● **DATA LISTING**:
※ ※ ※

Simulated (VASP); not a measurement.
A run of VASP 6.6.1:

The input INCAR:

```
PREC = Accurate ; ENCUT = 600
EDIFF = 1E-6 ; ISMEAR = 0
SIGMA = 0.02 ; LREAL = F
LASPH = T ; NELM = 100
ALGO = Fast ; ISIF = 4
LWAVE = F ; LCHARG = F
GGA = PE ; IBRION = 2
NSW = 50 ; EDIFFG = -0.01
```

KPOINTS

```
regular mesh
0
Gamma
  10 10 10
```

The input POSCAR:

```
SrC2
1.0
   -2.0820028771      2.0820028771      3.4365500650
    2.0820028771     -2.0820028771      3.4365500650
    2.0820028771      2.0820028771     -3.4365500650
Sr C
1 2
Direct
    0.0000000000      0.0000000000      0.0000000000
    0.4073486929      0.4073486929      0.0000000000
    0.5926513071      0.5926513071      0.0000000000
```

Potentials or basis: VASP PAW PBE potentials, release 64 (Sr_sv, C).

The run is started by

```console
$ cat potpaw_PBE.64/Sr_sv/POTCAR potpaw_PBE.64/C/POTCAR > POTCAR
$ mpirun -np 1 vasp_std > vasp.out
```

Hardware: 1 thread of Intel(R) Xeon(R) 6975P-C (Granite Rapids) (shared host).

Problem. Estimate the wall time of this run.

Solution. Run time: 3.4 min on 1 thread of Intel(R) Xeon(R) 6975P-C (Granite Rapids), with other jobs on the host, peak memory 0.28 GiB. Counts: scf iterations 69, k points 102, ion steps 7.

※ ※ ※

● **ASSIGNED TASK**: Taking the entries above, write out exactly each line from the one holding "Potentials or basis: VASP" to the one holding "Problem. Estimate the wall time of this run.", both included, and stop there.

● **EXERCISE SOLUTION**:
Potentials or basis: VASP PAW PBE potentials, release 64 (Sr_sv, C).

The run is started by

```console
$ cat potpaw_PBE.64/Sr_sv/POTCAR potpaw_PBE.64/C/POTCAR > POTCAR
$ mpirun -np 1 vasp_std > vasp.out
```

Hardware: 1 thread of Intel(R) Xeon(R) 6975P-C (Granite Rapids) (shared host).

Problem. Estimate the wall time of this run.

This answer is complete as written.